[[ DATA SUPPLIED, beginning ]]

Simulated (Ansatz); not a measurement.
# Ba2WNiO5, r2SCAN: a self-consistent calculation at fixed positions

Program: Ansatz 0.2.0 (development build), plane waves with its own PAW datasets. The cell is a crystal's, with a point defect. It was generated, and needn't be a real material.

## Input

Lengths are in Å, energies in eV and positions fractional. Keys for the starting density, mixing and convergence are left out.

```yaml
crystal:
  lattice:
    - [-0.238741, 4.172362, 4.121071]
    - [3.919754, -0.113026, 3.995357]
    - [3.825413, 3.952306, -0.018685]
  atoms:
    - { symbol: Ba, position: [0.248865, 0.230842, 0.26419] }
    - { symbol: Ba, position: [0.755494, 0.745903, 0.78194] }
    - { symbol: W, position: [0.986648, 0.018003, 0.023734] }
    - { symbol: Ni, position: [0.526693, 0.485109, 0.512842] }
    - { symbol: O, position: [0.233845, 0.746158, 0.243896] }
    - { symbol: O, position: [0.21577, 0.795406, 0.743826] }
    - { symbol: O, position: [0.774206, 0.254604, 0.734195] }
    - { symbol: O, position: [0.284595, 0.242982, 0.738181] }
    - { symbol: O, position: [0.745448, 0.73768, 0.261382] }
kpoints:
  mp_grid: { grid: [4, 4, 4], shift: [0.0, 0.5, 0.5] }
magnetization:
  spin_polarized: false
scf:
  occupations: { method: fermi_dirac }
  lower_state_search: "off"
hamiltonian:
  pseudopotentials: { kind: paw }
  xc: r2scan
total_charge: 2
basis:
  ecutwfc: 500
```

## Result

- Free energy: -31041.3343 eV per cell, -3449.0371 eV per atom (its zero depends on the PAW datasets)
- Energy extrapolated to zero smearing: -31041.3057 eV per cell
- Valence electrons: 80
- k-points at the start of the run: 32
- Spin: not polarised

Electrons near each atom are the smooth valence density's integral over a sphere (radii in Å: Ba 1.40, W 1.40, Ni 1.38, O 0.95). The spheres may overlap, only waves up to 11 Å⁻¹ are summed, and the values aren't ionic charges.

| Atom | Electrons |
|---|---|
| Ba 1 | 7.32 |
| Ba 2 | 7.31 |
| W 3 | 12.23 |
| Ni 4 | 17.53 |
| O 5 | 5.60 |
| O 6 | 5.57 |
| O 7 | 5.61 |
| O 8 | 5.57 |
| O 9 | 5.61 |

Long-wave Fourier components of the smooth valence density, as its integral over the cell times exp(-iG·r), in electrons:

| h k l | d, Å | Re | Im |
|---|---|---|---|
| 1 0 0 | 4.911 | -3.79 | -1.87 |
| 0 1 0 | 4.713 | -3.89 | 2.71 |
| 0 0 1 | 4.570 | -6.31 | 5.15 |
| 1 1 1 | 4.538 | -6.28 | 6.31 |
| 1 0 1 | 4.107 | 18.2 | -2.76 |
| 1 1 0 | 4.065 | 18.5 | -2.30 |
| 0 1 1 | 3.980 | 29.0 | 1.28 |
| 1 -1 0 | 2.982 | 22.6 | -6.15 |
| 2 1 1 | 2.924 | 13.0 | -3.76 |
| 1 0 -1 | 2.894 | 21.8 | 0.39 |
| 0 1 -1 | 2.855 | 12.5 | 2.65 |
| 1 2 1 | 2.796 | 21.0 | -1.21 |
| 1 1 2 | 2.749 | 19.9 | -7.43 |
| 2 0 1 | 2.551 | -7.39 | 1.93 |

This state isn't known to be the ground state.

[[ DATA SUPPLIED, end ]]

ACTION ITEM:
Restate, word for word and with nothing added, the lines from the beginning of the records above through the line that contains "# Ba2WNiO5, r2SCAN: a".

PROBLEM SOLUTION:
Simulated (Ansatz); not a measurement.
# Ba2WNiO5, r2SCAN: a self-consistent calculation at fixed positions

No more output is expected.